Data extracts>
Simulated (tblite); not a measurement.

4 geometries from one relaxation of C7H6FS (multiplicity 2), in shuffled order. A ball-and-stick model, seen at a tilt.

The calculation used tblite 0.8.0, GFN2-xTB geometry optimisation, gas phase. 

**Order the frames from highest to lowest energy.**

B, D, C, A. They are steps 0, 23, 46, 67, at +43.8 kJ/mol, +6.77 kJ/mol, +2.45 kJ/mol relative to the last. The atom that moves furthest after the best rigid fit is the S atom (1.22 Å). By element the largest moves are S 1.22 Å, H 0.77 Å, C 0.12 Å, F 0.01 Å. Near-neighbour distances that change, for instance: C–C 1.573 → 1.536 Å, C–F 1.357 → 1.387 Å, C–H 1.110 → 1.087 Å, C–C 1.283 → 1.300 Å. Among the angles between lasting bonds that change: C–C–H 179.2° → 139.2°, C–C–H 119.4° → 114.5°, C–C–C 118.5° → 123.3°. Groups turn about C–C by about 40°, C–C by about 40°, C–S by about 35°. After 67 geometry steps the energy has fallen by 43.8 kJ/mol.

Task item>
Your answer should be exactly the lines of the data above, from the first through the line containing "to lowest energy.**".

Expected answer>
Simulated (tblite); not a measurement.

4 geometries from one relaxation of C7H6FS (multiplicity 2), in shuffled order. A ball-and-stick model, seen at a tilt.

The calculation used tblite 0.8.0, GFN2-xTB geometry optimisation, gas phase. 

**Order the frames from highest to lowest energy.**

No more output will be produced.